§ **Material shown**
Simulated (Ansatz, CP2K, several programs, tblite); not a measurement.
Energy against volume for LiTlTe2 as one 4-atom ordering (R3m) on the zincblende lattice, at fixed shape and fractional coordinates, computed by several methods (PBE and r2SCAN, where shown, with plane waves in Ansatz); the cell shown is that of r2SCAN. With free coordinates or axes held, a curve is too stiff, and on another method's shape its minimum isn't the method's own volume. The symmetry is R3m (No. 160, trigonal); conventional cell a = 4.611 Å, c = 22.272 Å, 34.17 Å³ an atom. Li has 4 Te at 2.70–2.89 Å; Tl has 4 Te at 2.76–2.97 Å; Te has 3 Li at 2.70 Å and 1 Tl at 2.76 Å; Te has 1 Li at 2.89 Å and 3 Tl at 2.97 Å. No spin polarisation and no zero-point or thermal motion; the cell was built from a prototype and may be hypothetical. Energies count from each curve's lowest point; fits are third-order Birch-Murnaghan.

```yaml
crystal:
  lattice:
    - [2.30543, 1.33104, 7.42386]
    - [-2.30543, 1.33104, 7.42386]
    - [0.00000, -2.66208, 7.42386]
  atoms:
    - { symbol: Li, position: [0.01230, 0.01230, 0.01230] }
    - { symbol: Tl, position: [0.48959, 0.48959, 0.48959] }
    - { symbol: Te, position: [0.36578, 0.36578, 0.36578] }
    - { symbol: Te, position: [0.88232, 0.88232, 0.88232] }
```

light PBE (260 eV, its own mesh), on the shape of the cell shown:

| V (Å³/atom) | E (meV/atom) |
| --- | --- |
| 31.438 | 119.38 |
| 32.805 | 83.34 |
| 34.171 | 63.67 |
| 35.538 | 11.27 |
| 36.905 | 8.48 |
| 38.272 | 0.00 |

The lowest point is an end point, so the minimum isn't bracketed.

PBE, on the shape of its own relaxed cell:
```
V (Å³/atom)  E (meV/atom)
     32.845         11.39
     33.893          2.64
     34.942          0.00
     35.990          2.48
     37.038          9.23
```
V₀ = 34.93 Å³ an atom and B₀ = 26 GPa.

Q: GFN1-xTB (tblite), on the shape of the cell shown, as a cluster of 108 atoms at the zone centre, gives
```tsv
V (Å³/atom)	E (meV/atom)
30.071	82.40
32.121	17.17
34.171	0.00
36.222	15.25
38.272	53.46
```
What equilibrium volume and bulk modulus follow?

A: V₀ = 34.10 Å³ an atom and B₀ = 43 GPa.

§ **Brief**
Only the lines above, from the first through the one holding "What equilibrium volume", are to be output, and they must be copied exactly.

§ **Response area**
Simulated (Ansatz, CP2K, several programs, tblite); not a measurement.
Energy against volume for LiTlTe2 as one 4-atom ordering (R3m) on the zincblende lattice, at fixed shape and fractional coordinates, computed by several methods (PBE and r2SCAN, where shown, with plane waves in Ansatz); the cell shown is that of r2SCAN. With free coordinates or axes held, a curve is too stiff, and on another method's shape its minimum isn't the method's own volume. The symmetry is R3m (No. 160, trigonal); conventional cell a = 4.611 Å, c = 22.272 Å, 34.17 Å³ an atom. Li has 4 Te at 2.70–2.89 Å; Tl has 4 Te at 2.76–2.97 Å; Te has 3 Li at 2.70 Å and 1 Tl at 2.76 Å; Te has 1 Li at 2.89 Å and 3 Tl at 2.97 Å. No spin polarisation and no zero-point or thermal motion; the cell was built from a prototype and may be hypothetical. Energies count from each curve's lowest point; fits are third-order Birch-Murnaghan.

```yaml
crystal:
  lattice:
    - [2.30543, 1.33104, 7.42386]
    - [-2.30543, 1.33104, 7.42386]
    - [0.00000, -2.66208, 7.42386]
  atoms:
    - { symbol: Li, position: [0.01230, 0.01230, 0.01230] }
    - { symbol: Tl, position: [0.48959, 0.48959, 0.48959] }
    - { symbol: Te, position: [0.36578, 0.36578, 0.36578] }
    - { symbol: Te, position: [0.88232, 0.88232, 0.88232] }
```

light PBE (260 eV, its own mesh), on the shape of the cell shown:

| V (Å³/atom) | E (meV/atom) |
| --- | --- |
| 31.438 | 119.38 |
| 32.805 | 83.34 |
| 34.171 | 63.67 |
| 35.538 | 11.27 |
| 36.905 | 8.48 |
| 38.272 | 0.00 |

The lowest point is an end point, so the minimum isn't bracketed.

PBE, on the shape of its own relaxed cell:
```
V (Å³/atom)  E (meV/atom)
     32.845         11.39
     33.893          2.64
     34.942          0.00
     35.990          2.48
     37.038          9.23
```
V₀ = 34.93 Å³ an atom and B₀ = 26 GPa.

Q: GFN1-xTB (tblite), on the shape of the cell shown, as a cluster of 108 atoms at the zone centre, gives
```tsv
V (Å³/atom)	E (meV/atom)
30.071	82.40
32.121	17.17
34.171	0.00
36.222	15.25
38.272	53.46
```
What equilibrium volume and bulk modulus follow?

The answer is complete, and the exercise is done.